*STORED DATA*.
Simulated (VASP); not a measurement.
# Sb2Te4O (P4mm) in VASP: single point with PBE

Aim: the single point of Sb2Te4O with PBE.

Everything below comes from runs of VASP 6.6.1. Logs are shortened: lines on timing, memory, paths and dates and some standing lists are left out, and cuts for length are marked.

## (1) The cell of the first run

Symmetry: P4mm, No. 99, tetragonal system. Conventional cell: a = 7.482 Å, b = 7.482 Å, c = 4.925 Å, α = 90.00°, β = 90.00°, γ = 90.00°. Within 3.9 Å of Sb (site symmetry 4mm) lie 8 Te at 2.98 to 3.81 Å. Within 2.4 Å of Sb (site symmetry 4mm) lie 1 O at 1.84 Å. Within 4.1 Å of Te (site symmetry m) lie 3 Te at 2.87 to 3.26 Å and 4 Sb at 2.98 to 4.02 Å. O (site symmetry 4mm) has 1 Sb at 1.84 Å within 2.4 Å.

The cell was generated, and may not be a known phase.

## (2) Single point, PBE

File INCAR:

*ASSIGNED TASK*. Everything from the first line of the records through the line containing "## (1) The cell of the first run" is to be set down exactly, while later lines are left out.

*TASK RESPONSE*.
Simulated (VASP); not a measurement.
# Sb2Te4O (P4mm) in VASP: single point with PBE

Aim: the single point of Sb2Te4O with PBE.

Everything below comes from runs of VASP 6.6.1. Logs are shortened: lines on timing, memory, paths and dates and some standing lists are left out, and cuts for length are marked.

## (1) The cell of the first run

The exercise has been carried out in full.